__WORK REQUEST__. Once you have reviewed the listing below, restate it word for word.

>>>>
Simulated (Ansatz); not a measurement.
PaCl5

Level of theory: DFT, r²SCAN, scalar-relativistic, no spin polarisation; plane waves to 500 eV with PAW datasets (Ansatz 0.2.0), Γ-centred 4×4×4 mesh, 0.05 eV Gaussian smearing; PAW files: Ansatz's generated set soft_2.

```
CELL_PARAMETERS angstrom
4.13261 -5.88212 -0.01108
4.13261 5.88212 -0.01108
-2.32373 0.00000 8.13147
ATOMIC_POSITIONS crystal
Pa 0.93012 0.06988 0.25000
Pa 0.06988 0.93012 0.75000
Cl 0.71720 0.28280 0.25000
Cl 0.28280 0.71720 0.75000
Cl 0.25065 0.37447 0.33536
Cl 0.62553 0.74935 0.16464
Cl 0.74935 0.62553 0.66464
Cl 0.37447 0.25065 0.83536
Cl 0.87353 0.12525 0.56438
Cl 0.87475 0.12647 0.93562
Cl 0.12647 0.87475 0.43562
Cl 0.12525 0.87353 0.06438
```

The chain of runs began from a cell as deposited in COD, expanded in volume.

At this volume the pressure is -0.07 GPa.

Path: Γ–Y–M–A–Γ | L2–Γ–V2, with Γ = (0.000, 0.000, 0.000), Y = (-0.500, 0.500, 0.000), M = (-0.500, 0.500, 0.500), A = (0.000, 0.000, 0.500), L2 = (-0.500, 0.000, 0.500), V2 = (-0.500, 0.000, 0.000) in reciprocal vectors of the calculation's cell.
<<<<

__EXPECTED ANSWER__.
Simulated (Ansatz); not a measurement.
PaCl5

Level of theory: DFT, r²SCAN, scalar-relativistic, no spin polarisation; plane waves to 500 eV with PAW datasets (Ansatz 0.2.0), Γ-centred 4×4×4 mesh, 0.05 eV Gaussian smearing; PAW files: Ansatz's generated set soft_2.

```
CELL_PARAMETERS angstrom
4.13261 -5.88212 -0.01108
4.13261 5.88212 -0.01108
-2.32373 0.00000 8.13147
ATOMIC_POSITIONS crystal
Pa 0.93012 0.06988 0.25000
Pa 0.06988 0.93012 0.75000
Cl 0.71720 0.28280 0.25000
Cl 0.28280 0.71720 0.75000
Cl 0.25065 0.37447 0.33536
Cl 0.62553 0.74935 0.16464
Cl 0.74935 0.62553 0.66464
Cl 0.37447 0.25065 0.83536
Cl 0.87353 0.12525 0.56438
Cl 0.87475 0.12647 0.93562
Cl 0.12647 0.87475 0.43562
Cl 0.12525 0.87353 0.06438
```

The chain of runs began from a cell as deposited in COD, expanded in volume.

At this volume the pressure is -0.07 GPa.

Path: Γ–Y–M–A–Γ | L2–Γ–V2, with Γ = (0.000, 0.000, 0.000), Y = (-0.500, 0.500, 0.000), M = (-0.500, 0.500, 0.500), A = (0.000, 0.000, 0.500), L2 = (-0.500, 0.000, 0.500), V2 = (-0.500, 0.000, 0.000) in reciprocal vectors of the calculation's cell.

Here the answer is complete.